++++

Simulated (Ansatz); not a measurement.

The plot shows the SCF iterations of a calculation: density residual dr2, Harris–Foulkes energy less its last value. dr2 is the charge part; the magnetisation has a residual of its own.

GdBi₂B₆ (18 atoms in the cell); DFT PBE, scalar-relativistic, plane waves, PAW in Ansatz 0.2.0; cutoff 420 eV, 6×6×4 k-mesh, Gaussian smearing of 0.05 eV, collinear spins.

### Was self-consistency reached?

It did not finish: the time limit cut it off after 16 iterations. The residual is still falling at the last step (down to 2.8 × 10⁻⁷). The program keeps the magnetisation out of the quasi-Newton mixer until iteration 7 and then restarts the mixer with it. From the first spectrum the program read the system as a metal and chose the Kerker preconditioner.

++++

**Assigned task**:
From the data above, reproduce word for word the lines running from the line with "GdBi₂B₆ (18 atoms" to the line with "### Was self-consistency reached?", ends included.

**Response box**:
GdBi₂B₆ (18 atoms in the cell); DFT PBE, scalar-relativistic, plane waves, PAW in Ansatz 0.2.0; cutoff 420 eV, 6×6×4 k-mesh, Gaussian smearing of 0.05 eV, collinear spins.

### Was self-consistency reached?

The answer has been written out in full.